────────────────────────────────────────

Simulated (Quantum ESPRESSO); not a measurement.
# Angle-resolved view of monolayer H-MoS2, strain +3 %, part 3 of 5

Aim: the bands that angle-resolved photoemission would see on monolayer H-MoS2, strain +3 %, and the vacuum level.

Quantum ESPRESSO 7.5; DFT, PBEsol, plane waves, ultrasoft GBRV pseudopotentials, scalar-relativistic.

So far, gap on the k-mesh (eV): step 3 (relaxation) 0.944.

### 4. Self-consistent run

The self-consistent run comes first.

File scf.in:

────────────────────────────────────────

• _Action item_: Retype all of the data word for word.

• _Your response_:
Simulated (Quantum ESPRESSO); not a measurement.
# Angle-resolved view of monolayer H-MoS2, strain +3 %, part 3 of 5

Aim: the bands that angle-resolved photoemission would see on monolayer H-MoS2, strain +3 %, and the vacuum level.

Quantum ESPRESSO 7.5; DFT, PBEsol, plane waves, ultrasoft GBRV pseudopotentials, scalar-relativistic.

So far, gap on the k-mesh (eV): step 3 (relaxation) 0.944.

### 4. Self-consistent run

The self-consistent run comes first.

File scf.in:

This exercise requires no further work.